### Work request
Transcribe exactly the lines that fall between the one holding "Coarsest rgkmax that holds the free" and the one holding "The energy difference", inclusive, from the entries below.

(Records supplied begins)

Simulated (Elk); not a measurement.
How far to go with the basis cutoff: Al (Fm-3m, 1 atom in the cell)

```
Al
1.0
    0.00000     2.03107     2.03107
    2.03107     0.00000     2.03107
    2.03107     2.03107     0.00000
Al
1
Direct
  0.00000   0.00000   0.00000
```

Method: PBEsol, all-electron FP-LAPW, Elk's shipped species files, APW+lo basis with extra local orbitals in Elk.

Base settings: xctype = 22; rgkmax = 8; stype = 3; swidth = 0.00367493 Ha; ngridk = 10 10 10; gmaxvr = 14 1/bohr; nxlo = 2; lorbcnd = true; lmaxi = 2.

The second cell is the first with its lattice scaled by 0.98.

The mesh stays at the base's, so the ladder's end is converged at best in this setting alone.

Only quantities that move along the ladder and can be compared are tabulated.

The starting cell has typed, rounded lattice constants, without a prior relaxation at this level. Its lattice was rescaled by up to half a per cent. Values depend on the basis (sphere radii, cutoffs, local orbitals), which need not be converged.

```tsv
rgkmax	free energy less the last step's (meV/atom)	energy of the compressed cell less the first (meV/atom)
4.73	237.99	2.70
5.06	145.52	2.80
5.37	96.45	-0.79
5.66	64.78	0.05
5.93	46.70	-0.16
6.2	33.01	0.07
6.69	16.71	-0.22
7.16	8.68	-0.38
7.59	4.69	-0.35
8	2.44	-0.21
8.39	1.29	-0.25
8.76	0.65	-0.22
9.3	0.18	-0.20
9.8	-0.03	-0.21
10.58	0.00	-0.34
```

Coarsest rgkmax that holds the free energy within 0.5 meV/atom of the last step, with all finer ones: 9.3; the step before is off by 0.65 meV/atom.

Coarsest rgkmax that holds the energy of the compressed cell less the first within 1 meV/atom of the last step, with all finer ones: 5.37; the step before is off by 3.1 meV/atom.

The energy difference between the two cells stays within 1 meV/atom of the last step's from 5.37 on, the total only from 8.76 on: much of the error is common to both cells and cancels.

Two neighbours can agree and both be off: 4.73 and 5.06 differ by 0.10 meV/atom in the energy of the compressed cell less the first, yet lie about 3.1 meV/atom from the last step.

(Records supplied ends)

### Exercise result
Coarsest rgkmax that holds the free energy within 0.5 meV/atom of the last step, with all finer ones: 9.3; the step before is off by 0.65 meV/atom.

Coarsest rgkmax that holds the energy of the compressed cell less the first within 1 meV/atom of the last step, with all finer ones: 5.37; the step before is off by 3.1 meV/atom.

The energy difference between the two cells stays within 1 meV/atom of the last step's from 5.37 on, the total only from 8.76 on: much of the error is common to both cells and cancels.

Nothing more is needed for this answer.